## WORK INSTRUCTION
Print every record exactly.

SUPPLIED DATA Block Start

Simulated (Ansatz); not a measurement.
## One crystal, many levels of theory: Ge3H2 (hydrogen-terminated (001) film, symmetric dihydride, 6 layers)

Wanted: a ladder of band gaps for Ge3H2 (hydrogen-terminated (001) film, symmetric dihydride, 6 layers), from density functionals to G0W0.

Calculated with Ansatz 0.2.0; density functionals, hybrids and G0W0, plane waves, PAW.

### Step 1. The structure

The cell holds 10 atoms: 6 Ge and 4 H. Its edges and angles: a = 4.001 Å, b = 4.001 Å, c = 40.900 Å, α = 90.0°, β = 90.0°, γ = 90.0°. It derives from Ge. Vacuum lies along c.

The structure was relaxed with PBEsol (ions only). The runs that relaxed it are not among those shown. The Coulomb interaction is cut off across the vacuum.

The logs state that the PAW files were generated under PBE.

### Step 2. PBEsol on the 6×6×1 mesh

SUPPLIED DATA Block End

## TASK OUTPUT
Simulated (Ansatz); not a measurement.
## One crystal, many levels of theory: Ge3H2 (hydrogen-terminated (001) film, symmetric dihydride, 6 layers)

Wanted: a ladder of band gaps for Ge3H2 (hydrogen-terminated (001) film, symmetric dihydride, 6 layers), from density functionals to G0W0.

Calculated with Ansatz 0.2.0; density functionals, hybrids and G0W0, plane waves, PAW.

### Step 1. The structure

The cell holds 10 atoms: 6 Ge and 4 H. Its edges and angles: a = 4.001 Å, b = 4.001 Å, c = 40.900 Å, α = 90.0°, β = 90.0°, γ = 90.0°. It derives from Ge. Vacuum lies along c.

The structure was relaxed with PBEsol (ions only). The runs that relaxed it are not among those shown. The Coulomb interaction is cut off across the vacuum.

The logs state that the PAW files were generated under PBE.

### Step 2. PBEsol on the 6×6×1 mesh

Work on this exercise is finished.